ENTRIES SUPPLIED
******************************
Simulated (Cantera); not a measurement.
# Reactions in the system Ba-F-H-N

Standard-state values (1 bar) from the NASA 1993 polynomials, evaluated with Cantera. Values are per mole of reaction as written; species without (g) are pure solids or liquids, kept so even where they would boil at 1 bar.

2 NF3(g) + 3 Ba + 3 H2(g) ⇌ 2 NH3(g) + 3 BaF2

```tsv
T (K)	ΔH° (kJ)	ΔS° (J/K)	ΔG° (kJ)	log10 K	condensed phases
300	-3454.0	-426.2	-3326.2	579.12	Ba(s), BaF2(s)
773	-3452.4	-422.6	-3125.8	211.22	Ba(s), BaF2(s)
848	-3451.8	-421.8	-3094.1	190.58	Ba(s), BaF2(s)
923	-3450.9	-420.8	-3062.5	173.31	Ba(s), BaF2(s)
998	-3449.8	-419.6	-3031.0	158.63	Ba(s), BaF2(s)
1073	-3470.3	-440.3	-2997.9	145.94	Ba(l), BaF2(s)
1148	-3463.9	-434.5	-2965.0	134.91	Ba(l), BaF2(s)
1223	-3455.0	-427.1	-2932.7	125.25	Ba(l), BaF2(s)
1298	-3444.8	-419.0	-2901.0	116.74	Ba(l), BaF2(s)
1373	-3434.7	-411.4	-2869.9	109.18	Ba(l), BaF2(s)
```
******************************

Every piece of the data must be set down exactly. Omit nothing.

WRITTEN SOLUTION
Simulated (Cantera); not a measurement.
# Reactions in the system Ba-F-H-N

Standard-state values (1 bar) from the NASA 1993 polynomials, evaluated with Cantera. Values are per mole of reaction as written; species without (g) are pure solids or liquids, kept so even where they would boil at 1 bar.

2 NF3(g) + 3 Ba + 3 H2(g) ⇌ 2 NH3(g) + 3 BaF2

```tsv
T (K)	ΔH° (kJ)	ΔS° (J/K)	ΔG° (kJ)	log10 K	condensed phases
300	-3454.0	-426.2	-3326.2	579.12	Ba(s), BaF2(s)
773	-3452.4	-422.6	-3125.8	211.22	Ba(s), BaF2(s)
848	-3451.8	-421.8	-3094.1	190.58	Ba(s), BaF2(s)
923	-3450.9	-420.8	-3062.5	173.31	Ba(s), BaF2(s)
998	-3449.8	-419.6	-3031.0	158.63	Ba(s), BaF2(s)
1073	-3470.3	-440.3	-2997.9	145.94	Ba(l), BaF2(s)
1148	-3463.9	-434.5	-2965.0	134.91	Ba(l), BaF2(s)
1223	-3455.0	-427.1	-2932.7	125.25	Ba(l), BaF2(s)
1298	-3444.8	-419.0	-2901.0	116.74	Ba(l), BaF2(s)
1373	-3434.7	-411.4	-2869.9	109.18	Ba(l), BaF2(s)
```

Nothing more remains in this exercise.